- Information given
────────────────
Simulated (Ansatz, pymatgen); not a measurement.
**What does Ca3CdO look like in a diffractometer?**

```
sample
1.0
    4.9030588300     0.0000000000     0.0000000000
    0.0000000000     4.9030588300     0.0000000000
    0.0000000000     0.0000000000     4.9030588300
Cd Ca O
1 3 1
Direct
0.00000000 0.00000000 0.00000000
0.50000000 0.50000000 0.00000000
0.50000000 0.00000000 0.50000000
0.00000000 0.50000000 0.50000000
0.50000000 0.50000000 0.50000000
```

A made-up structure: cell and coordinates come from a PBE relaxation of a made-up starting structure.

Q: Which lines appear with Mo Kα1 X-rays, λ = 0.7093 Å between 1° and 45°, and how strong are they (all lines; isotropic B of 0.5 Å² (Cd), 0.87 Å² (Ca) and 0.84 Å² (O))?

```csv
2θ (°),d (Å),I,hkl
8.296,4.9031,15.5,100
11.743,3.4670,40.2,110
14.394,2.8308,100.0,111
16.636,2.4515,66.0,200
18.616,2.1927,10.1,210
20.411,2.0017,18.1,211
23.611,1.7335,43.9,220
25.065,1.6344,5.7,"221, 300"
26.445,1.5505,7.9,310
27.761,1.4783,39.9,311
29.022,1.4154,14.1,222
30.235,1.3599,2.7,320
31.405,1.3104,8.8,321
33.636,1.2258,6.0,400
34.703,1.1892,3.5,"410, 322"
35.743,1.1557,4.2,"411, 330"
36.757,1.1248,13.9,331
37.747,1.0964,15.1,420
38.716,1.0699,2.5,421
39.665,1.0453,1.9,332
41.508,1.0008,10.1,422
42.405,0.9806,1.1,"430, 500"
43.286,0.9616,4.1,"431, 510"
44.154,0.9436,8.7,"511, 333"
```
────────────────

- Work item
Return the lines above precisely as they appear, beginning at the first line and ending at the line with "A made-up structure: cell", and nothing after it.

- Problem solution
Simulated (Ansatz, pymatgen); not a measurement.
**What does Ca3CdO look like in a diffractometer?**

```
sample
1.0
    4.9030588300     0.0000000000     0.0000000000
    0.0000000000     4.9030588300     0.0000000000
    0.0000000000     0.0000000000     4.9030588300
Cd Ca O
1 3 1
Direct
0.00000000 0.00000000 0.00000000
0.50000000 0.50000000 0.00000000
0.50000000 0.00000000 0.50000000
0.00000000 0.50000000 0.50000000
0.50000000 0.50000000 0.50000000
```

A made-up structure: cell and coordinates come from a PBE relaxation of a made-up starting structure.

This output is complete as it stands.